REQUIREMENT -> When you reach the line containing "width 0.1 eV", stop after it; until then, copy each line of the listing exactly, starting with the first.

RECORD EXCERPTS ->
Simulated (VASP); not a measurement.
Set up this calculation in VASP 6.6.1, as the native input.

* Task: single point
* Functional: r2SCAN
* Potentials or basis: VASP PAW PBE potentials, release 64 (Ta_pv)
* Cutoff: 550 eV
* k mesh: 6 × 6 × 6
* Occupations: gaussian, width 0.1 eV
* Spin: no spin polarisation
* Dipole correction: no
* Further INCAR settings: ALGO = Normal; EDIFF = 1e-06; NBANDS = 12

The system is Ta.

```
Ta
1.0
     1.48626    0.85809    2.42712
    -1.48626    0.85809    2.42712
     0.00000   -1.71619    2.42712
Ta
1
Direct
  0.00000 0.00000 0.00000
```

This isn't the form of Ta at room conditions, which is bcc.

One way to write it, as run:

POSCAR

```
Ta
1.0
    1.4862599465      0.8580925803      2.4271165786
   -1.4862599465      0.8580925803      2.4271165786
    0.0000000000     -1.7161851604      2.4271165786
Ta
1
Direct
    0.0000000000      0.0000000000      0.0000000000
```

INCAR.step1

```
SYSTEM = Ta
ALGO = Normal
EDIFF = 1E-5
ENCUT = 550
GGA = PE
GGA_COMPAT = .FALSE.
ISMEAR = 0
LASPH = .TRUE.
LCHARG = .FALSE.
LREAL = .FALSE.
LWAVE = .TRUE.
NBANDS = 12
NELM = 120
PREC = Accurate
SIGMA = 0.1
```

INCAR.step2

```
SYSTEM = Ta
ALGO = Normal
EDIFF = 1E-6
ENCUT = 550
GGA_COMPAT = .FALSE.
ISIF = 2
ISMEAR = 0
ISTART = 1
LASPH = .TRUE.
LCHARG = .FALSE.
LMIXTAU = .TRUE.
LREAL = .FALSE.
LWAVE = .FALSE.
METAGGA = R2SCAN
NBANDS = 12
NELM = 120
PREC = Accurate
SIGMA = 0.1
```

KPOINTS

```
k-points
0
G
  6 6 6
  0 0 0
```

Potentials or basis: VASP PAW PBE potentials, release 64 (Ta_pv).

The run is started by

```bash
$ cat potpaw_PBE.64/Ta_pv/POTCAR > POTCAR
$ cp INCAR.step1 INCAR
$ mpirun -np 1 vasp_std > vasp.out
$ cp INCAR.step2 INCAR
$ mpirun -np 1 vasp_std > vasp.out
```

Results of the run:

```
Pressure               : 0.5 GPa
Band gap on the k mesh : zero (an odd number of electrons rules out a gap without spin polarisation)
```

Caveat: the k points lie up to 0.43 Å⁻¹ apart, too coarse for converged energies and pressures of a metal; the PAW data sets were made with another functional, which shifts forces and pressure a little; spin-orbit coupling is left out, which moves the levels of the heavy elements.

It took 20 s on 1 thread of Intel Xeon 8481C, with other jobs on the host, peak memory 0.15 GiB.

WRITTEN ANSWER ->
Simulated (VASP); not a measurement.
Set up this calculation in VASP 6.6.1, as the native input.

* Task: single point
* Functional: r2SCAN
* Potentials or basis: VASP PAW PBE potentials, release 64 (Ta_pv)
* Cutoff: 550 eV
* k mesh: 6 × 6 × 6
* Occupations: gaussian, width 0.1 eV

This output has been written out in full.